Required action
Set down all the entries again, word for word.

Dataset records
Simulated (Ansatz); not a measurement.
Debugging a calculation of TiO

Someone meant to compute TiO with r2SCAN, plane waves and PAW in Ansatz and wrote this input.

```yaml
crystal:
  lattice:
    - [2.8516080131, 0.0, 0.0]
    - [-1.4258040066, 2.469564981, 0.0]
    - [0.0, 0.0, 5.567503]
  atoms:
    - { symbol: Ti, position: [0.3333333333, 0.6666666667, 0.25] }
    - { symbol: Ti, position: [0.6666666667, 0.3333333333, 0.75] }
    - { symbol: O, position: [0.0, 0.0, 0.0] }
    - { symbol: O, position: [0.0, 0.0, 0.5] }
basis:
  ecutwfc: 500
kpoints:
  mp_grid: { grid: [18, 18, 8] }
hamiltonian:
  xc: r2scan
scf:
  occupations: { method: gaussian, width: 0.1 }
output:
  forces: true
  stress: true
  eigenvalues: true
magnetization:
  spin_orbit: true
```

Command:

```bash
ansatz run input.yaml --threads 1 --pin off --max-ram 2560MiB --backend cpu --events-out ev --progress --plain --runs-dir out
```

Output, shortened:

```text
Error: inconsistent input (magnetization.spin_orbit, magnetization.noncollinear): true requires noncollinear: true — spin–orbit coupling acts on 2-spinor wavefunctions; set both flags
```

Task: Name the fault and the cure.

Expected answer
Simulated (Ansatz); not a measurement.
Debugging a calculation of TiO

Someone meant to compute TiO with r2SCAN, plane waves and PAW in Ansatz and wrote this input.

```yaml
crystal:
  lattice:
    - [2.8516080131, 0.0, 0.0]
    - [-1.4258040066, 2.469564981, 0.0]
    - [0.0, 0.0, 5.567503]
  atoms:
    - { symbol: Ti, position: [0.3333333333, 0.6666666667, 0.25] }
    - { symbol: Ti, position: [0.6666666667, 0.3333333333, 0.75] }
    - { symbol: O, position: [0.0, 0.0, 0.0] }
    - { symbol: O, position: [0.0, 0.0, 0.5] }
basis:
  ecutwfc: 500
kpoints:
  mp_grid: { grid: [18, 18, 8] }
hamiltonian:
  xc: r2scan
scf:
  occupations: { method: gaussian, width: 0.1 }
output:
  forces: true
  stress: true
  eigenvalues: true
magnetization:
  spin_orbit: true
```

Command:

```bash
ansatz run input.yaml --threads 1 --pin off --max-ram 2560MiB --backend cpu --events-out ev --progress --plain --runs-dir out
```

Output, shortened:

```text
Error: inconsistent input (magnetization.spin_orbit, magnetization.noncollinear): true requires noncollinear: true — spin–orbit coupling acts on 2-spinor wavefunctions; set both flags
```

Task: Name the fault and the cure.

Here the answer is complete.